════════════════════

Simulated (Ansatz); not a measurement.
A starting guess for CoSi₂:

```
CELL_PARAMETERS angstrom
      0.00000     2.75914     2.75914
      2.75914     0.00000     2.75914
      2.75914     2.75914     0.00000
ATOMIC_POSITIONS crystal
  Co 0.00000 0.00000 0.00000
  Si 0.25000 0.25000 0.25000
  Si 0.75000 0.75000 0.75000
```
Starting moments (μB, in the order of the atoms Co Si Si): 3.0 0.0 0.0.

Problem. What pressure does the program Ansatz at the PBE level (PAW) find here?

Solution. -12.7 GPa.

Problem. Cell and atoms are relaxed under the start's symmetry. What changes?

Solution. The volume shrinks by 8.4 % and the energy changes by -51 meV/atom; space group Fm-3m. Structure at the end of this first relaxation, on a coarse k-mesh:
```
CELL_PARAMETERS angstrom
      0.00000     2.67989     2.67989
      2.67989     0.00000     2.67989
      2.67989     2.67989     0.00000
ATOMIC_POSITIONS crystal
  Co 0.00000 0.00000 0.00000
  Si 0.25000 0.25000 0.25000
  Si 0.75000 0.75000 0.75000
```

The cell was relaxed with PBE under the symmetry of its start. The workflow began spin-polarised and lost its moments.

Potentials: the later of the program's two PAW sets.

════════════════════

ACTIVITY
For this exercise, output exactly the lines above from the line with "A starting guess" to the line with "Problem. Cell and", counting both, and leave out the rest.

ANSWER AREA
A starting guess for CoSi₂:

```
CELL_PARAMETERS angstrom
      0.00000     2.75914     2.75914
      2.75914     0.00000     2.75914
      2.75914     2.75914     0.00000
ATOMIC_POSITIONS crystal
  Co 0.00000 0.00000 0.00000
  Si 0.25000 0.25000 0.25000
  Si 0.75000 0.75000 0.75000
```
Starting moments (μB, in the order of the atoms Co Si Si): 3.0 0.0 0.0.

Problem. What pressure does the program Ansatz at the PBE level (PAW) find here?

Solution. -12.7 GPa.

Problem. Cell and atoms are relaxed under the start's symmetry. What changes?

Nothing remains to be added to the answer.